■ EXTRACTED DATA
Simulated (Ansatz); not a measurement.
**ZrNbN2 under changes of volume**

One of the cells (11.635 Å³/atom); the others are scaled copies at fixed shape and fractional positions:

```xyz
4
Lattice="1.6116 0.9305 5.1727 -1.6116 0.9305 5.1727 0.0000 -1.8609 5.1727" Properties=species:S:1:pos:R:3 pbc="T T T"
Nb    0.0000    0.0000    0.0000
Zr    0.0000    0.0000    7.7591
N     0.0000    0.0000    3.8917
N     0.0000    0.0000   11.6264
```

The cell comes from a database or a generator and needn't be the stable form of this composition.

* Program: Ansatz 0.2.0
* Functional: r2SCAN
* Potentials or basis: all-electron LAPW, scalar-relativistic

■ REQUIREMENT
The records above should be repeated exactly. Print them all.

■ YOUR RESPONSE
Simulated (Ansatz); not a measurement.
**ZrNbN2 under changes of volume**

One of the cells (11.635 Å³/atom); the others are scaled copies at fixed shape and fractional positions:

```xyz
4
Lattice="1.6116 0.9305 5.1727 -1.6116 0.9305 5.1727 0.0000 -1.8609 5.1727" Properties=species:S:1:pos:R:3 pbc="T T T"
Nb    0.0000    0.0000    0.0000
Zr    0.0000    0.0000    7.7591
N     0.0000    0.0000    3.8917
N     0.0000    0.0000   11.6264
```

The cell comes from a database or a generator and needn't be the stable form of this composition.

* Program: Ansatz 0.2.0
* Functional: r2SCAN
* Potentials or basis: all-electron LAPW, scalar-relativistic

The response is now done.